*** Opening ENTRIES PROVIDED ***
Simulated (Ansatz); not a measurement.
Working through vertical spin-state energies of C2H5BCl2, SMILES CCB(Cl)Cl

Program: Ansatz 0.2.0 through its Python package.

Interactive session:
*** Closing ENTRIES PROVIDED ***

WORK ORDER
Precisely as given, transcribe all of the entries above.

PROBLEM SOLUTION
Simulated (Ansatz); not a measurement.
Working through vertical spin-state energies of C2H5BCl2, SMILES CCB(Cl)Cl

Program: Ansatz 0.2.0 through its Python package.

Interactive session:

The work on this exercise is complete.